**Available data**
== Segment start ==

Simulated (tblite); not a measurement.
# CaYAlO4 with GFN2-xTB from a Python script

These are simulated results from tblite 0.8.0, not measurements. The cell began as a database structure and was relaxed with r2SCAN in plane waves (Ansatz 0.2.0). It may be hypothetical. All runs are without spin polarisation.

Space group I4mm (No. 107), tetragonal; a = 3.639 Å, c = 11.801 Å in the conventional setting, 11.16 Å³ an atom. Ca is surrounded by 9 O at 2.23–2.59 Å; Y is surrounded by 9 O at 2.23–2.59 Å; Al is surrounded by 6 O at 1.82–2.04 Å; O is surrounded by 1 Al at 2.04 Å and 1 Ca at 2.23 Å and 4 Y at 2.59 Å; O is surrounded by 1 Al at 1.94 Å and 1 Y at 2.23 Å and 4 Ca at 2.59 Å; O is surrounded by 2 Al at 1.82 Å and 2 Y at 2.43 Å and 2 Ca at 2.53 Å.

== Segment end ==

**Action item**
Every line from the top of the material above through the line holding "These are simulated" should be reproduced word for word, and nothing beyond it.

**Your solution**
Simulated (tblite); not a measurement.
# CaYAlO4 with GFN2-xTB from a Python script

These are simulated results from tblite 0.8.0, not measurements. The cell began as a database structure and was relaxed with r2SCAN in plane waves (Ansatz 0.2.0). It may be hypothetical. All runs are without spin polarisation.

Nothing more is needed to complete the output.